From the first entry to the last, repeat them all exactly.

# # # #

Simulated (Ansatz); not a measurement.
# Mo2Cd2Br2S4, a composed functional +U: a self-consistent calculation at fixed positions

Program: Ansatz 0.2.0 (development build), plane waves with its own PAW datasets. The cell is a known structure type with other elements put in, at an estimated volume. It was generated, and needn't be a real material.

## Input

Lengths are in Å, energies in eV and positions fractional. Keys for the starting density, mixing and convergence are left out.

# # # #

_Answer section_
Simulated (Ansatz); not a measurement.
# Mo2Cd2Br2S4, a composed functional +U: a self-consistent calculation at fixed positions

Program: Ansatz 0.2.0 (development build), plane waves with its own PAW datasets. The cell is a known structure type with other elements put in, at an estimated volume. It was generated, and needn't be a real material.

## Input

Lengths are in Å, energies in eV and positions fractional. Keys for the starting density, mixing and convergence are left out.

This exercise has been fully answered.